_Requirement:_ Starting with the first line and ending with the one that holds "System: Mg (P6_3/mmc, 2", retype the entries exactly.

_Information provided:_
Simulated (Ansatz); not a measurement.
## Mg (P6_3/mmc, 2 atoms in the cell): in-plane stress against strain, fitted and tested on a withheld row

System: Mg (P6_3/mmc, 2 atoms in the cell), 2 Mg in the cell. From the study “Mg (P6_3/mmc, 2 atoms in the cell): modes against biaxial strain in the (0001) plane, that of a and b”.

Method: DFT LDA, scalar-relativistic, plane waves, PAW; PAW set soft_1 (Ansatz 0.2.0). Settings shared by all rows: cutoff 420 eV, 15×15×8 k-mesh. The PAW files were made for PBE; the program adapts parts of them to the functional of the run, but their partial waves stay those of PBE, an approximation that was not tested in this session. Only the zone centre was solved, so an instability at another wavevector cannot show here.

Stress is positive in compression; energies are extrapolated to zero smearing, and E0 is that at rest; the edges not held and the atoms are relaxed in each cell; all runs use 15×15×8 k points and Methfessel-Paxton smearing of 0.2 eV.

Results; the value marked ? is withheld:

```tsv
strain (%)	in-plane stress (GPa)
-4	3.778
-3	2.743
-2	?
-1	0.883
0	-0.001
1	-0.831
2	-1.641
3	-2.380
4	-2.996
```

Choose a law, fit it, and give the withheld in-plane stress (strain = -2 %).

_Answer section:_
Simulated (Ansatz); not a measurement.
## Mg (P6_3/mmc, 2 atoms in the cell): in-plane stress against strain, fitted and tested on a withheld row

System: Mg (P6_3/mmc, 2 atoms in the cell), 2 Mg in the cell. From the study “Mg (P6_3/mmc, 2 atoms in the cell): modes against biaxial strain in the (0001) plane, that of a and b”.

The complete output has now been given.